⟨

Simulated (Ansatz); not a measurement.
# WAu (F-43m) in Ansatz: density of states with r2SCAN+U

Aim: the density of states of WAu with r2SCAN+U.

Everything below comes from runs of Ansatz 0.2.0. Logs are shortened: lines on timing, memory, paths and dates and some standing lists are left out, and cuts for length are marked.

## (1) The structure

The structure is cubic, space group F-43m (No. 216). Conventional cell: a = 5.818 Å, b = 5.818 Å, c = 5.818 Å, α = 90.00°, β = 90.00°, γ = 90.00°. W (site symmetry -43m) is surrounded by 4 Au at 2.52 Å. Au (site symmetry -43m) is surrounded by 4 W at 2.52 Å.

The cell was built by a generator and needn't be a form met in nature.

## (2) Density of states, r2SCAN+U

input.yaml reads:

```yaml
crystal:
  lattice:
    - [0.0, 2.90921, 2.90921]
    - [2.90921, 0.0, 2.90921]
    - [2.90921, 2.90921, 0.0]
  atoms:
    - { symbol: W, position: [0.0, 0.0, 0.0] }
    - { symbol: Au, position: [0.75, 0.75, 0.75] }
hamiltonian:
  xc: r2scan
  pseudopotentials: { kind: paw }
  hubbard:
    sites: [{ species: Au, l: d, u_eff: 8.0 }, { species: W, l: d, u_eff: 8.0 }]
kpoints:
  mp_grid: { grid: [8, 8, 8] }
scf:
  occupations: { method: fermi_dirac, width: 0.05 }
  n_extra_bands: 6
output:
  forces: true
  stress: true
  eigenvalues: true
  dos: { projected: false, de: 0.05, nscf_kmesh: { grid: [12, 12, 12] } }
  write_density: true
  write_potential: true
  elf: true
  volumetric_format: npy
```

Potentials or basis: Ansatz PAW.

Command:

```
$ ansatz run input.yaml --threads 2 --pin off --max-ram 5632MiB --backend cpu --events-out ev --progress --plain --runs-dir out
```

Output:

⟩

**Task item**
Restate the data verbatim through the "## (2) Density of states, r2SCAN+U" line.

**Problem solution**
Simulated (Ansatz); not a measurement.
# WAu (F-43m) in Ansatz: density of states with r2SCAN+U

Aim: the density of states of WAu with r2SCAN+U.

Everything below comes from runs of Ansatz 0.2.0. Logs are shortened: lines on timing, memory, paths and dates and some standing lists are left out, and cuts for length are marked.

## (1) The structure

The structure is cubic, space group F-43m (No. 216). Conventional cell: a = 5.818 Å, b = 5.818 Å, c = 5.818 Å, α = 90.00°, β = 90.00°, γ = 90.00°. W (site symmetry -43m) is surrounded by 4 Au at 2.52 Å. Au (site symmetry -43m) is surrounded by 4 W at 2.52 Å.

The cell was built by a generator and needn't be a form met in nature.

## (2) Density of states, r2SCAN+U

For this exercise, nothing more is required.